• [Provided data]
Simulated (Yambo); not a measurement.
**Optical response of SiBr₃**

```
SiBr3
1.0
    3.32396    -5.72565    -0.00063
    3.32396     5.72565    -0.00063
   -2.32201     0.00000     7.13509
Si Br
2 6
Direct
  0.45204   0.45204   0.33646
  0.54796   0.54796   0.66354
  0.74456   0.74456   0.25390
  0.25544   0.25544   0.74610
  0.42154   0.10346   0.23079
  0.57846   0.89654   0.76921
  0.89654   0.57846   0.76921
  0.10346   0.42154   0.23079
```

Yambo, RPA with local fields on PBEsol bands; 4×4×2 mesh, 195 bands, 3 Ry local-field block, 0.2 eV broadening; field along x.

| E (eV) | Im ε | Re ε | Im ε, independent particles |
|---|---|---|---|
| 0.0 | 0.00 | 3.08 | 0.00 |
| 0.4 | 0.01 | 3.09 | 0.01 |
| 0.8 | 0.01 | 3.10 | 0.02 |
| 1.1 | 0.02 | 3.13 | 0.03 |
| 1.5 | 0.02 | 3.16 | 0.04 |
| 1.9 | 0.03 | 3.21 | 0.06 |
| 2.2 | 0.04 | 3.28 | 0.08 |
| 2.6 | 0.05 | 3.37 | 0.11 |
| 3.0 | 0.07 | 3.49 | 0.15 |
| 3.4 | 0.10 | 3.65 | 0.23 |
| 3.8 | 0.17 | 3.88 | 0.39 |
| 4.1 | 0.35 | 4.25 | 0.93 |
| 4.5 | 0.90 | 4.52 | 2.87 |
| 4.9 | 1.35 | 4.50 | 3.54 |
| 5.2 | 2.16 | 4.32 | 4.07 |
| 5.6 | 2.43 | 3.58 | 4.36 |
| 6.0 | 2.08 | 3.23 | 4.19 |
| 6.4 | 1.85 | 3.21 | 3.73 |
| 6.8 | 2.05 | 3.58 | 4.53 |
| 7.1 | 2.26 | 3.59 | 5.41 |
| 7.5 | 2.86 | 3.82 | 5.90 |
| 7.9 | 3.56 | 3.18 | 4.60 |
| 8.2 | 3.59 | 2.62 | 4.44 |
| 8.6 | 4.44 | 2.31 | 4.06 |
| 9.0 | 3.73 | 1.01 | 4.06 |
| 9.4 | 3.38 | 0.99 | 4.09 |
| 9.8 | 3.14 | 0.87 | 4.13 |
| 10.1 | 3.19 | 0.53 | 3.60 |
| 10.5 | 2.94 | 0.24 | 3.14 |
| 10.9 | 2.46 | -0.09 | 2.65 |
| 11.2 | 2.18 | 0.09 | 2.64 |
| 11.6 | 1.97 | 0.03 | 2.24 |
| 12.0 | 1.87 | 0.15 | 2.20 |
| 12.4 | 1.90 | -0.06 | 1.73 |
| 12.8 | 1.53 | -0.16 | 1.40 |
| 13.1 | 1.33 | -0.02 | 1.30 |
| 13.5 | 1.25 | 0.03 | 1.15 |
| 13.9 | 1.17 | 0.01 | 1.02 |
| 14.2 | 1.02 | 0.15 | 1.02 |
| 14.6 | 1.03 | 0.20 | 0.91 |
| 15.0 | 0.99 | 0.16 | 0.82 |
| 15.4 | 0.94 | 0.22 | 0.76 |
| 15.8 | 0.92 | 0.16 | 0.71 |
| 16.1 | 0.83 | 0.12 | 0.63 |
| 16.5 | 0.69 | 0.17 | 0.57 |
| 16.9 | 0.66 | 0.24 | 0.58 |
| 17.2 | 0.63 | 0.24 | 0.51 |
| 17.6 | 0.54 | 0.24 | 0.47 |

• [Activity] Look above for the line holding "independent particles |". Print it and every line after it, exactly, through the line holding "3.28 | 0.08 |".

• [Answer section]
| E (eV) | Im ε | Re ε | Im ε, independent particles |
|---|---|---|---|
| 0.0 | 0.00 | 3.08 | 0.00 |
| 0.4 | 0.01 | 3.09 | 0.01 |
| 0.8 | 0.01 | 3.10 | 0.02 |
| 1.1 | 0.02 | 3.13 | 0.03 |
| 1.5 | 0.02 | 3.16 | 0.04 |
| 1.9 | 0.03 | 3.21 | 0.06 |
| 2.2 | 0.04 | 3.28 | 0.08 |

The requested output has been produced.